_ACTION ITEM_
Copy exactly the lines of the data below that run from the line holding "Level of theory: PBE0/pcSseg-1, SCF" through the line holding "- C–C (1.42", both ends included.

_DATA EXTRACTS_
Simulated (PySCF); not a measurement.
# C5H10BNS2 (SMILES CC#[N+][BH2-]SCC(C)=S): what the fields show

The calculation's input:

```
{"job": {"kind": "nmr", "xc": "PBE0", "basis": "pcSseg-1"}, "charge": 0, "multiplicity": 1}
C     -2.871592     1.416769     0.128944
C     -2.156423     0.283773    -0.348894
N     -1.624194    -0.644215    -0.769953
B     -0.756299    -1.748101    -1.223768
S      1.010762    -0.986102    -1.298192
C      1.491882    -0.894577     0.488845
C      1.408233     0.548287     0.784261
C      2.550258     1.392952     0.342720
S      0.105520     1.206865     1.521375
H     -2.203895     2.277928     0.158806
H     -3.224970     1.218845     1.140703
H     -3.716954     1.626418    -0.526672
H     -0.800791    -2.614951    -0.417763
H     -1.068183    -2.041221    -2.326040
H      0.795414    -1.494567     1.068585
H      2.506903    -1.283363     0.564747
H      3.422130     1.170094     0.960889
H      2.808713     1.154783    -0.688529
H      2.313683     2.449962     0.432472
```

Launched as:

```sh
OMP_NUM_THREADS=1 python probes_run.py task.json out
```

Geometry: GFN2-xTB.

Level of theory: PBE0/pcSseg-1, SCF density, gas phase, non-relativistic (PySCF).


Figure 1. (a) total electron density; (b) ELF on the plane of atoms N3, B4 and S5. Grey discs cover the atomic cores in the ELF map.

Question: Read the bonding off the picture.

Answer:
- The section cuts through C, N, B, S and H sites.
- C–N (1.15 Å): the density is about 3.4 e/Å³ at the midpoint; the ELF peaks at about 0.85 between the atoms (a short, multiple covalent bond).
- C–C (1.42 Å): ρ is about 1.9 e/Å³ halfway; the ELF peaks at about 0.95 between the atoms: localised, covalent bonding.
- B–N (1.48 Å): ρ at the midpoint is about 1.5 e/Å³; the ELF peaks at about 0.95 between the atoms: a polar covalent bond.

_ANSWER SPACE_
Level of theory: PBE0/pcSseg-1, SCF density, gas phase, non-relativistic (PySCF).


Figure 1. (a) total electron density; (b) ELF on the plane of atoms N3, B4 and S5. Grey discs cover the atomic cores in the ELF map.

Question: Read the bonding off the picture.

Answer:
- The section cuts through C, N, B, S and H sites.
- C–N (1.15 Å): the density is about 3.4 e/Å³ at the midpoint; the ELF peaks at about 0.85 between the atoms (a short, multiple covalent bond).
- C–C (1.42 Å): ρ is about 1.9 e/Å³ halfway; the ELF peaks at about 0.95 between the atoms: localised, covalent bonding.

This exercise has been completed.